*Activity:* Every line from the top of the material through the line holding "dynamics of H15S8**" should be copied exactly, and only those lines.

########################################
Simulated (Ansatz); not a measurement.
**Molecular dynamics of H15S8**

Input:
########################################

*Exercise output:*
Simulated (Ansatz); not a measurement.
**Molecular dynamics of H15S8**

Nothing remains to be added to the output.